◆ SOURCE MATERIAL:
# # #

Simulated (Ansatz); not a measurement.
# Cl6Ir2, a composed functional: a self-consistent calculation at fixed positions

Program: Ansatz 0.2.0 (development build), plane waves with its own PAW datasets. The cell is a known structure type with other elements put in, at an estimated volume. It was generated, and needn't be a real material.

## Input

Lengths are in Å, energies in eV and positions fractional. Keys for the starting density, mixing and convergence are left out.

# # #

◆ BRIEF: All entries above are to be reproduced exactly.

◆ TASK RESPONSE:
Simulated (Ansatz); not a measurement.
# Cl6Ir2, a composed functional: a self-consistent calculation at fixed positions

Program: Ansatz 0.2.0 (development build), plane waves with its own PAW datasets. The cell is a known structure type with other elements put in, at an estimated volume. It was generated, and needn't be a real material.

## Input

Lengths are in Å, energies in eV and positions fractional. Keys for the starting density, mixing and convergence are left out.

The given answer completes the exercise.